• INFORMATION SUPPLIED:
--------------------------------------------------

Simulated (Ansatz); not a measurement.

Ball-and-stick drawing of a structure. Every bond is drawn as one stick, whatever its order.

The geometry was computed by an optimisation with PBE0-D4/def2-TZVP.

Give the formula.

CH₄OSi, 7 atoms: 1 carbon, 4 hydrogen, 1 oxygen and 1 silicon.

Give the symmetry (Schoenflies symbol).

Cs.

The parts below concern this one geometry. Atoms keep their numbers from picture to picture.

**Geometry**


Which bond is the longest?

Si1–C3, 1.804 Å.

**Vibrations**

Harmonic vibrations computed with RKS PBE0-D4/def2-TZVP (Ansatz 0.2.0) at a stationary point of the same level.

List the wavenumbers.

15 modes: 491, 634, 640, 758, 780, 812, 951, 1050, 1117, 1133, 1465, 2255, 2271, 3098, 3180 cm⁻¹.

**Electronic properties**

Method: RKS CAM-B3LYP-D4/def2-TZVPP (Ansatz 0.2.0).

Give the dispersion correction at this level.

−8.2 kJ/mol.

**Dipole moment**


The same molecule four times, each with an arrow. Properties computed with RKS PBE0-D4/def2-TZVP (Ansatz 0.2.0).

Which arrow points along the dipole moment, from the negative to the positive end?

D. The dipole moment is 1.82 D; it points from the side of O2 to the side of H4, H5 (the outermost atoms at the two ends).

--------------------------------------------------

• REQUIRED ACTION:
Both the line containing "CH₄OSi, 7 atoms: 1" and the line containing "The same molecule" belong in the answer. Print them and every line above that falls between them exactly, and no others.

• RESPONSE BOX:
CH₄OSi, 7 atoms: 1 carbon, 4 hydrogen, 1 oxygen and 1 silicon.

Give the symmetry (Schoenflies symbol).

Cs.

The parts below concern this one geometry. Atoms keep their numbers from picture to picture.

**Geometry**


Which bond is the longest?

Si1–C3, 1.804 Å.

**Vibrations**

Harmonic vibrations computed with RKS PBE0-D4/def2-TZVP (Ansatz 0.2.0) at a stationary point of the same level.

List the wavenumbers.

15 modes: 491, 634, 640, 758, 780, 812, 951, 1050, 1117, 1133, 1465, 2255, 2271, 3098, 3180 cm⁻¹.

**Electronic properties**

Method: RKS CAM-B3LYP-D4/def2-TZVPP (Ansatz 0.2.0).

Give the dispersion correction at this level.

−8.2 kJ/mol.

**Dipole moment**


The same molecule four times, each with an arrow. Properties computed with RKS PBE0-D4/def2-TZVP (Ansatz 0.2.0).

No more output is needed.